[Given information]
[Start of Attachment]
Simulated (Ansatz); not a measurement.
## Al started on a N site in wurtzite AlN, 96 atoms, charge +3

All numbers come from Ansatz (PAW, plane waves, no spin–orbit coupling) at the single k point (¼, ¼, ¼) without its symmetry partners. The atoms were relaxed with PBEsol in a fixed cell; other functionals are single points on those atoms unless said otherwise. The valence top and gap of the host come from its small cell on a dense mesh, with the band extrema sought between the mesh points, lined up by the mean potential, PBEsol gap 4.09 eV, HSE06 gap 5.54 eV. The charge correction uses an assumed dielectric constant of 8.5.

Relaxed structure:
[End of Attachment]

[Action item] Transcribe the data. Leave every line exactly as it is.

[Answer space]
Simulated (Ansatz); not a measurement.
## Al started on a N site in wurtzite AlN, 96 atoms, charge +3

All numbers come from Ansatz (PAW, plane waves, no spin–orbit coupling) at the single k point (¼, ¼, ¼) without its symmetry partners. The atoms were relaxed with PBEsol in a fixed cell; other functionals are single points on those atoms unless said otherwise. The valence top and gap of the host come from its small cell on a dense mesh, with the band extrema sought between the mesh points, lined up by the mean potential, PBEsol gap 4.09 eV, HSE06 gap 5.54 eV. The charge correction uses an assumed dielectric constant of 8.5.

Relaxed structure:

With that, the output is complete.